══════════
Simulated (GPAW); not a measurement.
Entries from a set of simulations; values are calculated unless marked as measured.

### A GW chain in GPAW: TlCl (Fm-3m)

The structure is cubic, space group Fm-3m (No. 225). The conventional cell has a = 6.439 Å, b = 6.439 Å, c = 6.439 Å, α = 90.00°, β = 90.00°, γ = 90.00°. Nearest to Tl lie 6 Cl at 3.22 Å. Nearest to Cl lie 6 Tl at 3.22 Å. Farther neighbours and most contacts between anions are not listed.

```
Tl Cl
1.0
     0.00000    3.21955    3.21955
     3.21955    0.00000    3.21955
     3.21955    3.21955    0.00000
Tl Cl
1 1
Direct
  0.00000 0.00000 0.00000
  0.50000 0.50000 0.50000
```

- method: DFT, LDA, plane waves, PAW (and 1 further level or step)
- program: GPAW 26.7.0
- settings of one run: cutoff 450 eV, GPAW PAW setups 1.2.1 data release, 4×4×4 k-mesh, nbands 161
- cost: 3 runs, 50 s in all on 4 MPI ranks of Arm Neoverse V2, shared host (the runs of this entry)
══════════

> _REQUIREMENT_: The whole listing above is to be copied exactly.

> _WRITTEN RESPONSE_:
Simulated (GPAW); not a measurement.
Entries from a set of simulations; values are calculated unless marked as measured.

### A GW chain in GPAW: TlCl (Fm-3m)

The structure is cubic, space group Fm-3m (No. 225). The conventional cell has a = 6.439 Å, b = 6.439 Å, c = 6.439 Å, α = 90.00°, β = 90.00°, γ = 90.00°. Nearest to Tl lie 6 Cl at 3.22 Å. Nearest to Cl lie 6 Tl at 3.22 Å. Farther neighbours and most contacts between anions are not listed.

```
Tl Cl
1.0
     0.00000    3.21955    3.21955
     3.21955    0.00000    3.21955
     3.21955    3.21955    0.00000
Tl Cl
1 1
Direct
  0.00000 0.00000 0.00000
  0.50000 0.50000 0.50000
```

- method: DFT, LDA, plane waves, PAW (and 1 further level or step)
- program: GPAW 26.7.0
- settings of one run: cutoff 450 eV, GPAW PAW setups 1.2.1 data release, 4×4×4 k-mesh, nbands 161
- cost: 3 runs, 50 s in all on 4 MPI ranks of Arm Neoverse V2, shared host (the runs of this entry)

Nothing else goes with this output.